Starting at the line that contains "O 5 | 5.31 |" and ending at the line that contains "O 6 | 5.34 |", the lines below are to be given again exactly, with nothing added.

▶ _Data extracts_:
····················

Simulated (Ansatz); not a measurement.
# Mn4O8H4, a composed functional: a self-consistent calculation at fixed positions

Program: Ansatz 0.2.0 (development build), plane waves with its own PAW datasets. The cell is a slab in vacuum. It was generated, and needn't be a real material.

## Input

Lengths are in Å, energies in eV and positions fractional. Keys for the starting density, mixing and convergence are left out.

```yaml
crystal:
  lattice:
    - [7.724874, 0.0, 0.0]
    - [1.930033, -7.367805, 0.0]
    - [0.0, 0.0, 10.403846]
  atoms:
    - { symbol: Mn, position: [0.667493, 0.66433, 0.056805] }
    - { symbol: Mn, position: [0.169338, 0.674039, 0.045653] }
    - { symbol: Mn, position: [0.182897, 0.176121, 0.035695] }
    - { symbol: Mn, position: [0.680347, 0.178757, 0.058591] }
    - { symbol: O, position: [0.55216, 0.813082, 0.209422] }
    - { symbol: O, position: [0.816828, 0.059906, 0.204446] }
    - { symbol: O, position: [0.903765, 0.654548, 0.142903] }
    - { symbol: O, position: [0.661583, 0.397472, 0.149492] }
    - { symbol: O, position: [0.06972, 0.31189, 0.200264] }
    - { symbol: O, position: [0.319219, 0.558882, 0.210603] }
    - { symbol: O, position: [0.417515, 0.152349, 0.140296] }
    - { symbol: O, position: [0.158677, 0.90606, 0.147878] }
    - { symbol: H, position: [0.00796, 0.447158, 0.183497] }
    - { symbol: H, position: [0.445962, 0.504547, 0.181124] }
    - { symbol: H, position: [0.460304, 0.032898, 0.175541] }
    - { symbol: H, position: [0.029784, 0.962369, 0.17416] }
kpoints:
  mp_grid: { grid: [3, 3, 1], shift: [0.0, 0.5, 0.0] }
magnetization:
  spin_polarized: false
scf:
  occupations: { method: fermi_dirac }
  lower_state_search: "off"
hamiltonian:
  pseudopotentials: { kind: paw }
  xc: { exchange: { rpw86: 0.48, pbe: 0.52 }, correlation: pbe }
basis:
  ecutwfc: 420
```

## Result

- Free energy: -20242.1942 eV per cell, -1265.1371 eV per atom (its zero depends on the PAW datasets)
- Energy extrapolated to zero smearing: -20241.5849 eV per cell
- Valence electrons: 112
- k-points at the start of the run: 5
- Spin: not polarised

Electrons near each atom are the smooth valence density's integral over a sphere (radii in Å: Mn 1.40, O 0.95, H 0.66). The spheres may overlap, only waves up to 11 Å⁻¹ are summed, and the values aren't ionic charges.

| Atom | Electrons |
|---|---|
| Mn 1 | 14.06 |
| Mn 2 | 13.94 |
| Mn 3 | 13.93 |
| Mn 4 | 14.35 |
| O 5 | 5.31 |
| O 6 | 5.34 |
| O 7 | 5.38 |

····················

▶ _Exercise response_:
| O 5 | 5.31 |
| O 6 | 5.34 |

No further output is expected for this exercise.